* TASK ITEM
Line by line, copy the material that follows without leaving anything out.

* DATA EXCERPTS
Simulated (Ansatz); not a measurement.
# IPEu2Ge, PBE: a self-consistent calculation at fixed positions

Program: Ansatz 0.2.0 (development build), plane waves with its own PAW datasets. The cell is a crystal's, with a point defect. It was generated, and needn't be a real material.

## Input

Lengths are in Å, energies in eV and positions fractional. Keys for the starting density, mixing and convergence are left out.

* YOUR SOLUTION
Simulated (Ansatz); not a measurement.
# IPEu2Ge, PBE: a self-consistent calculation at fixed positions

Program: Ansatz 0.2.0 (development build), plane waves with its own PAW datasets. The cell is a crystal's, with a point defect. It was generated, and needn't be a real material.

## Input

Lengths are in Å, energies in eV and positions fractional. Keys for the starting density, mixing and convergence are left out.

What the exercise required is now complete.